WORK ORDER
Could you set down all of the data again, exactly as it stands?

EXTRACTED ENTRIES
____________

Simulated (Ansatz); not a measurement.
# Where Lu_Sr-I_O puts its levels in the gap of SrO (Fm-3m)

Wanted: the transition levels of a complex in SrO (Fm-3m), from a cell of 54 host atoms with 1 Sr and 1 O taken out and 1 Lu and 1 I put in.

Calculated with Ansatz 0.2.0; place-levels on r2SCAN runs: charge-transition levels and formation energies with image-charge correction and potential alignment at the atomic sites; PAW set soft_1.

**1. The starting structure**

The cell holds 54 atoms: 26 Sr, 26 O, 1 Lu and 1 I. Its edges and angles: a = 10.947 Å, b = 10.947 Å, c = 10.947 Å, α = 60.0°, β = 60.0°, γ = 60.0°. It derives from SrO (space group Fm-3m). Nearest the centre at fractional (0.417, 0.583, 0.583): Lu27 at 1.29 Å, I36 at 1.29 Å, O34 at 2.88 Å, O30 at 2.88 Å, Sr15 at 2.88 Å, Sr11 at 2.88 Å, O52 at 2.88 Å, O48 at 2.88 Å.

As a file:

____________

TASK RESPONSE
Simulated (Ansatz); not a measurement.
# Where Lu_Sr-I_O puts its levels in the gap of SrO (Fm-3m)

Wanted: the transition levels of a complex in SrO (Fm-3m), from a cell of 54 host atoms with 1 Sr and 1 O taken out and 1 Lu and 1 I put in.

Calculated with Ansatz 0.2.0; place-levels on r2SCAN runs: charge-transition levels and formation energies with image-charge correction and potential alignment at the atomic sites; PAW set soft_1.

**1. The starting structure**

The cell holds 54 atoms: 26 Sr, 26 O, 1 Lu and 1 I. Its edges and angles: a = 10.947 Å, b = 10.947 Å, c = 10.947 Å, α = 60.0°, β = 60.0°, γ = 60.0°. It derives from SrO (space group Fm-3m). Nearest the centre at fractional (0.417, 0.583, 0.583): Lu27 at 1.29 Å, I36 at 1.29 Å, O34 at 2.88 Å, O30 at 2.88 Å, Sr15 at 2.88 Å, Sr11 at 2.88 Å, O52 at 2.88 Å, O48 at 2.88 Å.

As a file:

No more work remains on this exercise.